AVAILABLE DATA:
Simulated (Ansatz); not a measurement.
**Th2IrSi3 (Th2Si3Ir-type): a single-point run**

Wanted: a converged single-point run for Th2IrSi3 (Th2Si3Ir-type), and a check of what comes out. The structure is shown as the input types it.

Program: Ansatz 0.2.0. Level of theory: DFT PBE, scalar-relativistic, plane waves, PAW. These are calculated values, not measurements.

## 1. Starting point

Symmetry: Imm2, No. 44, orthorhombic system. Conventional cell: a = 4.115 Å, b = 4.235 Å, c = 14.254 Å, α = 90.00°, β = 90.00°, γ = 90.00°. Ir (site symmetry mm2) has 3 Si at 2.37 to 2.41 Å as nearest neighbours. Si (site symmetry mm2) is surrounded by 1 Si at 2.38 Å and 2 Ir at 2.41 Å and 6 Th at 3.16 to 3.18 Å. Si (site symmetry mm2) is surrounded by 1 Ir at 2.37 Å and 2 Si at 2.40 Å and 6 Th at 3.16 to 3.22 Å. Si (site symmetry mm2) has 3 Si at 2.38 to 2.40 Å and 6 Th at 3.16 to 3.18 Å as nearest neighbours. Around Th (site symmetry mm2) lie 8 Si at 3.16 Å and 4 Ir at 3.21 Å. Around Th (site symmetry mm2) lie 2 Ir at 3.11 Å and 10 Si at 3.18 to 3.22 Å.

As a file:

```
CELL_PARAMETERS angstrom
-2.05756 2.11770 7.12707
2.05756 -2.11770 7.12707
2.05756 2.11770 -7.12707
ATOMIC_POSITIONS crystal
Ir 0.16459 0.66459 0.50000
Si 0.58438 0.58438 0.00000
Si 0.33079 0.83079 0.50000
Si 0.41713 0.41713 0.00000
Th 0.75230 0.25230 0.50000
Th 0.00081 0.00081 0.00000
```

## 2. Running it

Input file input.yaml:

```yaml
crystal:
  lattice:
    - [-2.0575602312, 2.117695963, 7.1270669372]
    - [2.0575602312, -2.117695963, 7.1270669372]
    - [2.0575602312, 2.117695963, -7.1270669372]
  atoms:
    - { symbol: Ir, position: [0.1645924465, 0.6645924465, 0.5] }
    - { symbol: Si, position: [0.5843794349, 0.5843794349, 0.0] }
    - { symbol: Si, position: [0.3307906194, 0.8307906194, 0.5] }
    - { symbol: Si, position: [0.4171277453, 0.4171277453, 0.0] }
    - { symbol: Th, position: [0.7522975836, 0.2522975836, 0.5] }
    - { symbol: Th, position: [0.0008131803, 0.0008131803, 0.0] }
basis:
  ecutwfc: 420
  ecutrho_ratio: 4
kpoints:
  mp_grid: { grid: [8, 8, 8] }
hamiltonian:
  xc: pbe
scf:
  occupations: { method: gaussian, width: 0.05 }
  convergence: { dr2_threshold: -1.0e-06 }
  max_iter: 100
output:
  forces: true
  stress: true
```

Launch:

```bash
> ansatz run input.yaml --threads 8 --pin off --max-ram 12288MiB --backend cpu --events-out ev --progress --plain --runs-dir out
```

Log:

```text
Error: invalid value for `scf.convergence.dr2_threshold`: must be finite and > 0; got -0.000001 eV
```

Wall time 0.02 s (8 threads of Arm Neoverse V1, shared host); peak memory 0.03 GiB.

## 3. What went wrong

ASSIGNED TASK: Reproduce exactly every line that sits between the start of the entries and the line bearing "Program: Ansatz 0.2.0.", counting both of those lines.

WRITTEN RESPONSE:
Simulated (Ansatz); not a measurement.
**Th2IrSi3 (Th2Si3Ir-type): a single-point run**

Wanted: a converged single-point run for Th2IrSi3 (Th2Si3Ir-type), and a check of what comes out. The structure is shown as the input types it.

Program: Ansatz 0.2.0. Level of theory: DFT PBE, scalar-relativistic, plane waves, PAW. These are calculated values, not measurements.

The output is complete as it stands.